[Activity] Every word of the data below has to be copied faithfully.

[Given records]
#####
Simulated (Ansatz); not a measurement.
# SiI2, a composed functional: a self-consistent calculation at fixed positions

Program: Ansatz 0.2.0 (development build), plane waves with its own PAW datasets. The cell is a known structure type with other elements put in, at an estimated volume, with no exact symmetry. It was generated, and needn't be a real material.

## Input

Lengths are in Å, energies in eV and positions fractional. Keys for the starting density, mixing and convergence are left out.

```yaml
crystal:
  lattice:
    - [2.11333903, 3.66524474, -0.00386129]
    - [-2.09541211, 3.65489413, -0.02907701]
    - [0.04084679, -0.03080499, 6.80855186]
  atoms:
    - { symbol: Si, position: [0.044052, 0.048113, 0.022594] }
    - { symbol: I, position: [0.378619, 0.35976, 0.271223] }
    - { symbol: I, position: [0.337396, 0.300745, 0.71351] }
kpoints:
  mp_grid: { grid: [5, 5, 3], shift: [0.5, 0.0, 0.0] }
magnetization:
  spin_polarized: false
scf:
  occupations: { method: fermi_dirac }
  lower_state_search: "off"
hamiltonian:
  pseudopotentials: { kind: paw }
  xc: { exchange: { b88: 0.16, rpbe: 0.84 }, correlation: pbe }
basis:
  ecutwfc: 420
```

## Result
#####

[Answer box]
Simulated (Ansatz); not a measurement.
# SiI2, a composed functional: a self-consistent calculation at fixed positions

Program: Ansatz 0.2.0 (development build), plane waves with its own PAW datasets. The cell is a known structure type with other elements put in, at an estimated volume, with no exact symmetry. It was generated, and needn't be a real material.

## Input

Lengths are in Å, energies in eV and positions fractional. Keys for the starting density, mixing and convergence are left out.

```yaml
crystal:
  lattice:
    - [2.11333903, 3.66524474, -0.00386129]
    - [-2.09541211, 3.65489413, -0.02907701]
    - [0.04084679, -0.03080499, 6.80855186]
  atoms:
    - { symbol: Si, position: [0.044052, 0.048113, 0.022594] }
    - { symbol: I, position: [0.378619, 0.35976, 0.271223] }
    - { symbol: I, position: [0.337396, 0.300745, 0.71351] }
kpoints:
  mp_grid: { grid: [5, 5, 3], shift: [0.5, 0.0, 0.0] }
magnetization:
  spin_polarized: false
scf:
  occupations: { method: fermi_dirac }
  lower_state_search: "off"
hamiltonian:
  pseudopotentials: { kind: paw }
  xc: { exchange: { b88: 0.16, rpbe: 0.84 }, correlation: pbe }
basis:
  ecutwfc: 420
```

## Result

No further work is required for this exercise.